Retype the data exactly, leaving nothing out.

━━━━━━━━

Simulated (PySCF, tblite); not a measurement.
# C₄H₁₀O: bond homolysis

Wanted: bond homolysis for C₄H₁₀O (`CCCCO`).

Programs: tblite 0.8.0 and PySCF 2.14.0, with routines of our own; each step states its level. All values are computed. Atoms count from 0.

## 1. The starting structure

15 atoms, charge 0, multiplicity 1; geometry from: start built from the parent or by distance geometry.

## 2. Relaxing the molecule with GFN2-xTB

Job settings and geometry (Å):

━━━━━━━━

[EXERCISE ANSWER]
Simulated (PySCF, tblite); not a measurement.
# C₄H₁₀O: bond homolysis

Wanted: bond homolysis for C₄H₁₀O (`CCCCO`).

Programs: tblite 0.8.0 and PySCF 2.14.0, with routines of our own; each step states its level. All values are computed. Atoms count from 0.

## 1. The starting structure

15 atoms, charge 0, multiplicity 1; geometry from: start built from the parent or by distance geometry.

## 2. Relaxing the molecule with GFN2-xTB

Job settings and geometry (Å):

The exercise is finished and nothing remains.